^^^^^^^^

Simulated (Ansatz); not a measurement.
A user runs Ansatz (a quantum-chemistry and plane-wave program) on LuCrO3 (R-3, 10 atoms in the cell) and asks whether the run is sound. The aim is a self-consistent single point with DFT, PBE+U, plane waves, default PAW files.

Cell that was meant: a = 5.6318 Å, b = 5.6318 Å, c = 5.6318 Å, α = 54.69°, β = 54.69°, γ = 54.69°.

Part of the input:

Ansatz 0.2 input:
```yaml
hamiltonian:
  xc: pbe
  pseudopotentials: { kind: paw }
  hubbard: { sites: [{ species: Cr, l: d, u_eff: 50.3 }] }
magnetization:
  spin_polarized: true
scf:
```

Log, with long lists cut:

^^^^^^^^

** Requirement **
With nothing left out, output the whole listing exactly.

** Task answer **
Simulated (Ansatz); not a measurement.
A user runs Ansatz (a quantum-chemistry and plane-wave program) on LuCrO3 (R-3, 10 atoms in the cell) and asks whether the run is sound. The aim is a self-consistent single point with DFT, PBE+U, plane waves, default PAW files.

Cell that was meant: a = 5.6318 Å, b = 5.6318 Å, c = 5.6318 Å, α = 54.69°, β = 54.69°, γ = 54.69°.

Part of the input:

Ansatz 0.2 input:
```yaml
hamiltonian:
  xc: pbe
  pseudopotentials: { kind: paw }
  hubbard: { sites: [{ species: Cr, l: d, u_eff: 50.3 }] }
magnetization:
  spin_polarized: true
scf:
```

Log, with long lists cut:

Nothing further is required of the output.